▶ **Work item**
Here is a block of records. Copy every one of them exactly.

BEGIN Material supplied

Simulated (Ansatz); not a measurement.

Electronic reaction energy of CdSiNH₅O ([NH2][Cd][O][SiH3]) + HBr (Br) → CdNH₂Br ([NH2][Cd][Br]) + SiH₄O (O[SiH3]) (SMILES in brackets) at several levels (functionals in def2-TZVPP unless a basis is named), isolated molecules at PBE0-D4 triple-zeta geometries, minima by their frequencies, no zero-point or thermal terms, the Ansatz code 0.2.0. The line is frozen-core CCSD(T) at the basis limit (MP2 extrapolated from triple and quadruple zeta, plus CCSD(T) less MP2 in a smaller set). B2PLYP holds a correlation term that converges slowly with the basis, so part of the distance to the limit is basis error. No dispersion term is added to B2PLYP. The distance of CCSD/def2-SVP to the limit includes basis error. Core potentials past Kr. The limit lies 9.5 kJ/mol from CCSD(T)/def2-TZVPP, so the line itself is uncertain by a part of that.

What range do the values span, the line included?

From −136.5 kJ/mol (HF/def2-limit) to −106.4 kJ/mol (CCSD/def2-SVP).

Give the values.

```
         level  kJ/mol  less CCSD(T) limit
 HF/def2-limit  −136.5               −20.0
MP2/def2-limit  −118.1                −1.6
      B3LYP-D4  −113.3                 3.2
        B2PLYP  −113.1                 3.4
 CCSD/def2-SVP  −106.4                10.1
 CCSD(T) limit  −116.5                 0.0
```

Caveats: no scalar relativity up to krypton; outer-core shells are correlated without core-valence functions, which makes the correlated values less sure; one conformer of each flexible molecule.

END Material supplied

▶ **Task solution**
Simulated (Ansatz); not a measurement.

Electronic reaction energy of CdSiNH₅O ([NH2][Cd][O][SiH3]) + HBr (Br) → CdNH₂Br ([NH2][Cd][Br]) + SiH₄O (O[SiH3]) (SMILES in brackets) at several levels (functionals in def2-TZVPP unless a basis is named), isolated molecules at PBE0-D4 triple-zeta geometries, minima by their frequencies, no zero-point or thermal terms, the Ansatz code 0.2.0. The line is frozen-core CCSD(T) at the basis limit (MP2 extrapolated from triple and quadruple zeta, plus CCSD(T) less MP2 in a smaller set). B2PLYP holds a correlation term that converges slowly with the basis, so part of the distance to the limit is basis error. No dispersion term is added to B2PLYP. The distance of CCSD/def2-SVP to the limit includes basis error. Core potentials past Kr. The limit lies 9.5 kJ/mol from CCSD(T)/def2-TZVPP, so the line itself is uncertain by a part of that.

What range do the values span, the line included?

From −136.5 kJ/mol (HF/def2-limit) to −106.4 kJ/mol (CCSD/def2-SVP).

Give the values.

```
         level  kJ/mol  less CCSD(T) limit
 HF/def2-limit  −136.5               −20.0
MP2/def2-limit  −118.1                −1.6
      B3LYP-D4  −113.3                 3.2
        B2PLYP  −113.1                 3.4
 CCSD/def2-SVP  −106.4                10.1
 CCSD(T) limit  −116.5                 0.0
```

Caveats: no scalar relativity up to krypton; outer-core shells are correlated without core-valence functions, which makes the correlated values less sure; one conformer of each flexible molecule.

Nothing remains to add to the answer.